Repeat the lines of the data exactly, from the first one through the one that contains "# Br8C4H4, r2SCAN: a".

━━━━━━

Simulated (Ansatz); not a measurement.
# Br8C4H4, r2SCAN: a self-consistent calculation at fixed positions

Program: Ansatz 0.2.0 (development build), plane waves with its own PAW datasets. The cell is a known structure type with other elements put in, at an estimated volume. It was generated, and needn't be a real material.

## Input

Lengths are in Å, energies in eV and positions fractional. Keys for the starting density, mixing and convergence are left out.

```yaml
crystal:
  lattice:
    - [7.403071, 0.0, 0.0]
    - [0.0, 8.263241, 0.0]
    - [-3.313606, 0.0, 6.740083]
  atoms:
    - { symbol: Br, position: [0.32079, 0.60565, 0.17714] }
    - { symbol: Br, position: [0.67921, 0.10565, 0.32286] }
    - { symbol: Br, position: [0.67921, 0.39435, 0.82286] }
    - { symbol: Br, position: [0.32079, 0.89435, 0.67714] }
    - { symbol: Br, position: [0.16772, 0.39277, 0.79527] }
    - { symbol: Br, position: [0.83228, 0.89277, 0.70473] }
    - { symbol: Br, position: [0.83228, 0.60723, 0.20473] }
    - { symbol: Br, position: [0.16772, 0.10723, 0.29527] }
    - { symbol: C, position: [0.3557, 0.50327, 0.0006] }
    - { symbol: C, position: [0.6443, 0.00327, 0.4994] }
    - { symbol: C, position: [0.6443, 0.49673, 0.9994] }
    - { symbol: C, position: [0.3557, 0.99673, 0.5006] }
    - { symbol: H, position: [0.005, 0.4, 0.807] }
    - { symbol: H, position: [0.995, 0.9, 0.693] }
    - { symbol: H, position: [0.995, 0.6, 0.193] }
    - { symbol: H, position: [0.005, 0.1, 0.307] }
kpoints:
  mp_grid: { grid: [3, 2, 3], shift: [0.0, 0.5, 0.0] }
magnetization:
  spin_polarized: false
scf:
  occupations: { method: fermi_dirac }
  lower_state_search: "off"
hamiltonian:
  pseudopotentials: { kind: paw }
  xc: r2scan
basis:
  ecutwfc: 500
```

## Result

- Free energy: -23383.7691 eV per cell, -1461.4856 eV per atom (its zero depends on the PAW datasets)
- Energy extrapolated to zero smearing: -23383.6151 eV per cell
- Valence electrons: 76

━━━━━━

* [Written solution]:
Simulated (Ansatz); not a measurement.
# Br8C4H4, r2SCAN: a self-consistent calculation at fixed positions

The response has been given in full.